◆ RECORD EXTRACTS:
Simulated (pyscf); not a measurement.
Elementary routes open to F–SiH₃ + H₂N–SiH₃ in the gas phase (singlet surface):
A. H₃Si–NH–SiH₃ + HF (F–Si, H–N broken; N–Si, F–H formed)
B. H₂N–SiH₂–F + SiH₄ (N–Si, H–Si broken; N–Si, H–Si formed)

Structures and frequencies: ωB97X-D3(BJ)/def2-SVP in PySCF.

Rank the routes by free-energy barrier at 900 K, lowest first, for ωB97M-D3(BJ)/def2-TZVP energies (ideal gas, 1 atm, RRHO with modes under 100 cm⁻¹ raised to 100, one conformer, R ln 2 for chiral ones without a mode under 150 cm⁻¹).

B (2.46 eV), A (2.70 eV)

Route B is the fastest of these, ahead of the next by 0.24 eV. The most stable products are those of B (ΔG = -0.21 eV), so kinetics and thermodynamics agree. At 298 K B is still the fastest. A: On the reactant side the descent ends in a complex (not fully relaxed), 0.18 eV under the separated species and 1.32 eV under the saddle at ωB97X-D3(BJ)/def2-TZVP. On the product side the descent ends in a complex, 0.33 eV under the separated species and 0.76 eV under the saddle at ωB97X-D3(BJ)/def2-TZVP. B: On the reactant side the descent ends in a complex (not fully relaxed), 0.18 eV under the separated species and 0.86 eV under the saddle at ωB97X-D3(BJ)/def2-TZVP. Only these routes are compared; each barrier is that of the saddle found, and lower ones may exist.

◆ BRIEF: Reproduce the records above exactly, from the first line to the line that holds "B (2.46 eV), A (2.70 eV)", inclusive, and omit everything after it.

◆ RESPONSE BOX:
Simulated (pyscf); not a measurement.
Elementary routes open to F–SiH₃ + H₂N–SiH₃ in the gas phase (singlet surface):
A. H₃Si–NH–SiH₃ + HF (F–Si, H–N broken; N–Si, F–H formed)
B. H₂N–SiH₂–F + SiH₄ (N–Si, H–Si broken; N–Si, H–Si formed)

Structures and frequencies: ωB97X-D3(BJ)/def2-SVP in PySCF.

Rank the routes by free-energy barrier at 900 K, lowest first, for ωB97M-D3(BJ)/def2-TZVP energies (ideal gas, 1 atm, RRHO with modes under 100 cm⁻¹ raised to 100, one conformer, R ln 2 for chiral ones without a mode under 150 cm⁻¹).

B (2.46 eV), A (2.70 eV)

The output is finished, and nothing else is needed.